- _Task item_
Copy word for word the lines from the start of the records through the line that contains "### 1 The system as given", both included.

- _Dataset excerpts_
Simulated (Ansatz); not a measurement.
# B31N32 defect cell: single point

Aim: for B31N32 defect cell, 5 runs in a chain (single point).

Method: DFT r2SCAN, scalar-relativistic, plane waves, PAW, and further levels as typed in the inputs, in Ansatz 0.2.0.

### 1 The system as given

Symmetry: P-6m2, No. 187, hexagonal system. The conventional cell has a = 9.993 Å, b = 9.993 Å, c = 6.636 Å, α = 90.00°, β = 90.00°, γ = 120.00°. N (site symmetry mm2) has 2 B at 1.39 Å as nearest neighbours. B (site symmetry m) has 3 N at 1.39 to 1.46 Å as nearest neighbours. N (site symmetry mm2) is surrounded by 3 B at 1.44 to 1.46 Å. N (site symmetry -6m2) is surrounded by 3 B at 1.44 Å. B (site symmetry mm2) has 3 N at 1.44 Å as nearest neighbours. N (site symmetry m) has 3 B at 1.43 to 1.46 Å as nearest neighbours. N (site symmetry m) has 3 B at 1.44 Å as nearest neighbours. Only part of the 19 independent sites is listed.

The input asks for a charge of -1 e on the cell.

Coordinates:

- _Task output_
Simulated (Ansatz); not a measurement.
# B31N32 defect cell: single point

Aim: for B31N32 defect cell, 5 runs in a chain (single point).

Method: DFT r2SCAN, scalar-relativistic, plane waves, PAW, and further levels as typed in the inputs, in Ansatz 0.2.0.

### 1 The system as given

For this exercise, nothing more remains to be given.